- Work item
Retyping the data exactly is the task. Include every line.

__________________________________________________
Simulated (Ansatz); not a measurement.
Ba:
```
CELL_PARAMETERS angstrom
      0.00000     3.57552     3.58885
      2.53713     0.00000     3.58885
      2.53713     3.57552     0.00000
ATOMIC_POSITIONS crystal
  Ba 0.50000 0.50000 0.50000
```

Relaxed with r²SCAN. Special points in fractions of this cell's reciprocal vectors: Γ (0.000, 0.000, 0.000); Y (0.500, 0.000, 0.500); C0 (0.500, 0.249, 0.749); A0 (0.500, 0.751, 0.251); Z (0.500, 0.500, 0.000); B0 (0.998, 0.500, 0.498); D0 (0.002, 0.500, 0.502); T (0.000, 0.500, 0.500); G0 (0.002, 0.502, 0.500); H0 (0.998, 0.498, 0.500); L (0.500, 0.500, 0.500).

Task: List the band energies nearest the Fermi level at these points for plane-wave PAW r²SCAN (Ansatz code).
__________________________________________________

- Task output
Simulated (Ansatz); not a measurement.
Ba:
```
CELL_PARAMETERS angstrom
      0.00000     3.57552     3.58885
      2.53713     0.00000     3.58885
      2.53713     3.57552     0.00000
ATOMIC_POSITIONS crystal
  Ba 0.50000 0.50000 0.50000
```

Relaxed with r²SCAN. Special points in fractions of this cell's reciprocal vectors: Γ (0.000, 0.000, 0.000); Y (0.500, 0.000, 0.500); C0 (0.500, 0.249, 0.749); A0 (0.500, 0.751, 0.251); Z (0.500, 0.500, 0.000); B0 (0.998, 0.500, 0.498); D0 (0.002, 0.500, 0.502); T (0.000, 0.500, 0.500); G0 (0.002, 0.502, 0.500); H0 (0.998, 0.498, 0.500); L (0.500, 0.500, 0.500).

Task: List the band energies nearest the Fermi level at these points for plane-wave PAW r²SCAN (Ansatz code).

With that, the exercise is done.